-------- Data provided --------

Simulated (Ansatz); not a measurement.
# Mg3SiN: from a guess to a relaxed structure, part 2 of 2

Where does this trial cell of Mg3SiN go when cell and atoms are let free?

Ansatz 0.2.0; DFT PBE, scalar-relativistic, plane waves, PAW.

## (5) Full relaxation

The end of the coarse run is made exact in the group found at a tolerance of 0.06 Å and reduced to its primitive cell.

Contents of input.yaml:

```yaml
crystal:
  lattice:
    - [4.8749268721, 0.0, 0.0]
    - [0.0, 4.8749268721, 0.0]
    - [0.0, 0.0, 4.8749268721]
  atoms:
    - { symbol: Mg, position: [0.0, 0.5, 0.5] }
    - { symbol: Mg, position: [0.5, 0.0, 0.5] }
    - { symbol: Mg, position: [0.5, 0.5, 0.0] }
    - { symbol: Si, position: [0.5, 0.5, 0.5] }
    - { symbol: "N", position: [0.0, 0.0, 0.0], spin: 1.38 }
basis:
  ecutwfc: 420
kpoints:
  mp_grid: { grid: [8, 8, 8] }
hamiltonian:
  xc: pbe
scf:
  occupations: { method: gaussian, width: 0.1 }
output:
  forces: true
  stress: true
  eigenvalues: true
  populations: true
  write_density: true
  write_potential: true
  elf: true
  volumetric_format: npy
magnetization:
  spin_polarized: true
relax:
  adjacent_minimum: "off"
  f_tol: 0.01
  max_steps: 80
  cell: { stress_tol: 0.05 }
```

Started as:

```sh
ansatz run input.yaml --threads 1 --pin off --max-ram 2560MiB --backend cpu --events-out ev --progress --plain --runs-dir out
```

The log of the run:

--------

*Assignment*:
Repeat the records above exactly.

*Response box*:
Simulated (Ansatz); not a measurement.
# Mg3SiN: from a guess to a relaxed structure, part 2 of 2

Where does this trial cell of Mg3SiN go when cell and atoms are let free?

Ansatz 0.2.0; DFT PBE, scalar-relativistic, plane waves, PAW.

## (5) Full relaxation

The end of the coarse run is made exact in the group found at a tolerance of 0.06 Å and reduced to its primitive cell.

Contents of input.yaml:

```yaml
crystal:
  lattice:
    - [4.8749268721, 0.0, 0.0]
    - [0.0, 4.8749268721, 0.0]
    - [0.0, 0.0, 4.8749268721]
  atoms:
    - { symbol: Mg, position: [0.0, 0.5, 0.5] }
    - { symbol: Mg, position: [0.5, 0.0, 0.5] }
    - { symbol: Mg, position: [0.5, 0.5, 0.0] }
    - { symbol: Si, position: [0.5, 0.5, 0.5] }
    - { symbol: "N", position: [0.0, 0.0, 0.0], spin: 1.38 }
basis:
  ecutwfc: 420
kpoints:
  mp_grid: { grid: [8, 8, 8] }
hamiltonian:
  xc: pbe
scf:
  occupations: { method: gaussian, width: 0.1 }
output:
  forces: true
  stress: true
  eigenvalues: true
  populations: true
  write_density: true
  write_potential: true
  elf: true
  volumetric_format: npy
magnetization:
  spin_polarized: true
relax:
  adjacent_minimum: "off"
  f_tol: 0.01
  max_steps: 80
  cell: { stress_tol: 0.05 }
```

Started as:

```sh
ansatz run input.yaml --threads 1 --pin off --max-ram 2560MiB --backend cpu --events-out ev --progress --plain --runs-dir out
```

The log of the run:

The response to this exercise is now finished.